(Record set Opens)
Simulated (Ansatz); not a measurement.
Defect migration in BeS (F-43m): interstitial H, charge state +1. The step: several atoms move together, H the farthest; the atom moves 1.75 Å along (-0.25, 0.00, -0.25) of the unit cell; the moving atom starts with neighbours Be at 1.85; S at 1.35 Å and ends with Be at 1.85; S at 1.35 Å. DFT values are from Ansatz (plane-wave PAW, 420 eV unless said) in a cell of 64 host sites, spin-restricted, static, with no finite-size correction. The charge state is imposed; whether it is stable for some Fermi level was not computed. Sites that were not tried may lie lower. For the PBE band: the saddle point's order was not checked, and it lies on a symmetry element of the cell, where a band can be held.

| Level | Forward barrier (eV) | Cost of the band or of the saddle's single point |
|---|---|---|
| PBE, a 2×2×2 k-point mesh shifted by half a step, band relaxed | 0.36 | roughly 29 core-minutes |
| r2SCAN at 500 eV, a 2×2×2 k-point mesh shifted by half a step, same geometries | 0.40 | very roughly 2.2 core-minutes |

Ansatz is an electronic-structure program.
(Record set Closes)

→ Work item:
Output each line of the entries exactly, so that nothing is lost.

→ Exercise answer:
Simulated (Ansatz); not a measurement.
Defect migration in BeS (F-43m): interstitial H, charge state +1. The step: several atoms move together, H the farthest; the atom moves 1.75 Å along (-0.25, 0.00, -0.25) of the unit cell; the moving atom starts with neighbours Be at 1.85; S at 1.35 Å and ends with Be at 1.85; S at 1.35 Å. DFT values are from Ansatz (plane-wave PAW, 420 eV unless said) in a cell of 64 host sites, spin-restricted, static, with no finite-size correction. The charge state is imposed; whether it is stable for some Fermi level was not computed. Sites that were not tried may lie lower. For the PBE band: the saddle point's order was not checked, and it lies on a symmetry element of the cell, where a band can be held.

| Level | Forward barrier (eV) | Cost of the band or of the saddle's single point |
|---|---|---|
| PBE, a 2×2×2 k-point mesh shifted by half a step, band relaxed | 0.36 | roughly 29 core-minutes |
| r2SCAN at 500 eV, a 2×2×2 k-point mesh shifted by half a step, same geometries | 0.40 | very roughly 2.2 core-minutes |

Ansatz is an electronic-structure program.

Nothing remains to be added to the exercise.